The expected output is a verbatim reprint of the lines from the beginning of the data that follows through the line that contains "Task: Estimate the wall time of this run.".

[Source information]

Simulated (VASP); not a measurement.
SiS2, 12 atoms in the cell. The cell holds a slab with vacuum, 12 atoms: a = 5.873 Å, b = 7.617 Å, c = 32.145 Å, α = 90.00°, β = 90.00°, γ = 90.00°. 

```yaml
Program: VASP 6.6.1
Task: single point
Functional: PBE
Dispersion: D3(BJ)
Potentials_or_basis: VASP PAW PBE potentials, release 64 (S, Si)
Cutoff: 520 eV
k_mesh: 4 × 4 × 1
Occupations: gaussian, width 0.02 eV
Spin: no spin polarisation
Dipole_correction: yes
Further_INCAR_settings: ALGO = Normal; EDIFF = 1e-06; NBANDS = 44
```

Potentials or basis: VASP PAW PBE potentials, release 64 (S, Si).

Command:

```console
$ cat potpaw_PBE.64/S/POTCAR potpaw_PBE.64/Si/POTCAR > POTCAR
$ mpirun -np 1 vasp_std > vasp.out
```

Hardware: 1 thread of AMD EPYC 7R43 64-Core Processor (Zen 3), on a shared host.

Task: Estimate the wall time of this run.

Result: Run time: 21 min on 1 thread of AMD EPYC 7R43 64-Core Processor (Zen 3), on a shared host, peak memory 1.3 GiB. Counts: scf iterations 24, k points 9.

[/Source information]

### Written answer
Simulated (VASP); not a measurement.
SiS2, 12 atoms in the cell. The cell holds a slab with vacuum, 12 atoms: a = 5.873 Å, b = 7.617 Å, c = 32.145 Å, α = 90.00°, β = 90.00°, γ = 90.00°. 

```yaml
Program: VASP 6.6.1
Task: single point
Functional: PBE
Dispersion: D3(BJ)
Potentials_or_basis: VASP PAW PBE potentials, release 64 (S, Si)
Cutoff: 520 eV
k_mesh: 4 × 4 × 1
Occupations: gaussian, width 0.02 eV
Spin: no spin polarisation
Dipole_correction: yes
Further_INCAR_settings: ALGO = Normal; EDIFF = 1e-06; NBANDS = 44
```

Potentials or basis: VASP PAW PBE potentials, release 64 (S, Si).

Command:

```console
$ cat potpaw_PBE.64/S/POTCAR potpaw_PBE.64/Si/POTCAR > POTCAR
$ mpirun -np 1 vasp_std > vasp.out
```

Hardware: 1 thread of AMD EPYC 7R43 64-Core Processor (Zen 3), on a shared host.

Task: Estimate the wall time of this run.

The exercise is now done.